-*-

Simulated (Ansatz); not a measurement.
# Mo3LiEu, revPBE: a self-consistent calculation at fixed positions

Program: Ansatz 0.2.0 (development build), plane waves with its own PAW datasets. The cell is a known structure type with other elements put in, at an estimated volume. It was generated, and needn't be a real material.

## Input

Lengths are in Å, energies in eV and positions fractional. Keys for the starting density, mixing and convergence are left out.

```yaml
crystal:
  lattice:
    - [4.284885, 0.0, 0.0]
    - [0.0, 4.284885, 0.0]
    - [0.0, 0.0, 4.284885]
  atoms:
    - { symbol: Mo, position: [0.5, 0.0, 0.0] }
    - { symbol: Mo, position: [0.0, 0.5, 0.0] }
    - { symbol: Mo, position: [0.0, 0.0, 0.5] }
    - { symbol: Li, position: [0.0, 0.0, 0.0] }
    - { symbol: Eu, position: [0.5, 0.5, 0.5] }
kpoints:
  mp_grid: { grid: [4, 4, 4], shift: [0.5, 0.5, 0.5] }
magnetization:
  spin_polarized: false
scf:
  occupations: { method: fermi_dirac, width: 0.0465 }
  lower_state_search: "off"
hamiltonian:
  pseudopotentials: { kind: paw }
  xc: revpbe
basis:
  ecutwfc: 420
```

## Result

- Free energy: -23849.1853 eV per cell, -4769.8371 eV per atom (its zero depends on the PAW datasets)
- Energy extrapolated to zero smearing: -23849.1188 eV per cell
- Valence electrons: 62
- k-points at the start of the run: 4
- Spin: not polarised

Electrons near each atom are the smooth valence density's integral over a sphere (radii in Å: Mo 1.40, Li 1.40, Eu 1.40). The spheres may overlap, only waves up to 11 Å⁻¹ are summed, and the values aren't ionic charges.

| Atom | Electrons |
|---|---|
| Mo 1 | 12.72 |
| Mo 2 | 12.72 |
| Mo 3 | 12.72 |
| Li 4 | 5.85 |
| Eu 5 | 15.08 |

-*-

**Assigned task**
Transcribe, with no changes, the listing above from its first line through the line with "- Free energy: -23849.1853", including that line, and stop once it is done.

**Exercise output**
Simulated (Ansatz); not a measurement.
# Mo3LiEu, revPBE: a self-consistent calculation at fixed positions

Program: Ansatz 0.2.0 (development build), plane waves with its own PAW datasets. The cell is a known structure type with other elements put in, at an estimated volume. It was generated, and needn't be a real material.

## Input

Lengths are in Å, energies in eV and positions fractional. Keys for the starting density, mixing and convergence are left out.

```yaml
crystal:
  lattice:
    - [4.284885, 0.0, 0.0]
    - [0.0, 4.284885, 0.0]
    - [0.0, 0.0, 4.284885]
  atoms:
    - { symbol: Mo, position: [0.5, 0.0, 0.0] }
    - { symbol: Mo, position: [0.0, 0.5, 0.0] }
    - { symbol: Mo, position: [0.0, 0.0, 0.5] }
    - { symbol: Li, position: [0.0, 0.0, 0.0] }
    - { symbol: Eu, position: [0.5, 0.5, 0.5] }
kpoints:
  mp_grid: { grid: [4, 4, 4], shift: [0.5, 0.5, 0.5] }
magnetization:
  spin_polarized: false
scf:
  occupations: { method: fermi_dirac, width: 0.0465 }
  lower_state_search: "off"
hamiltonian:
  pseudopotentials: { kind: paw }
  xc: revpbe
basis:
  ecutwfc: 420
```

## Result

- Free energy: -23849.1853 eV per cell, -4769.8371 eV per atom (its zero depends on the PAW datasets)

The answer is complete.